+ + +
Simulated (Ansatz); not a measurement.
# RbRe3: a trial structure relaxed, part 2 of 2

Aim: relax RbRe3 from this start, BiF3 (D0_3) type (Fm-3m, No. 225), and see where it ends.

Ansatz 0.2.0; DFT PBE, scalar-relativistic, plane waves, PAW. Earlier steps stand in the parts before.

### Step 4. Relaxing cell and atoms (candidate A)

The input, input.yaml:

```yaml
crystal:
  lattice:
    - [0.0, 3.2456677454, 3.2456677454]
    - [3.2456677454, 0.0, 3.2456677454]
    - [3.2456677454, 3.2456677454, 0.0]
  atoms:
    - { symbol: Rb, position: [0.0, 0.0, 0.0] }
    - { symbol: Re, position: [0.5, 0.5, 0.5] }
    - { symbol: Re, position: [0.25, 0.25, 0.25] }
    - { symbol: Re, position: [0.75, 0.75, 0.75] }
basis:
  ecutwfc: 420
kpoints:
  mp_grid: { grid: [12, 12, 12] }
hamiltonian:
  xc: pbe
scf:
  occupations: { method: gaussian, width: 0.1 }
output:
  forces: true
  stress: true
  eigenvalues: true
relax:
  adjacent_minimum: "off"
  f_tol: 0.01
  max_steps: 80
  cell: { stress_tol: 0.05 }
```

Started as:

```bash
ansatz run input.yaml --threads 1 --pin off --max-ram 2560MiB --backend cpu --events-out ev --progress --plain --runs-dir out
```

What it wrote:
+ + +

**ASSIGNED TASK:** Could you please copy the lines of the listing above exactly, from its first line through the line bearing "Ansatz 0.2.0; DFT", and nothing more?

**ANSWER BOX:**
Simulated (Ansatz); not a measurement.
# RbRe3: a trial structure relaxed, part 2 of 2

Aim: relax RbRe3 from this start, BiF3 (D0_3) type (Fm-3m, No. 225), and see where it ends.

Ansatz 0.2.0; DFT PBE, scalar-relativistic, plane waves, PAW. Earlier steps stand in the parts before.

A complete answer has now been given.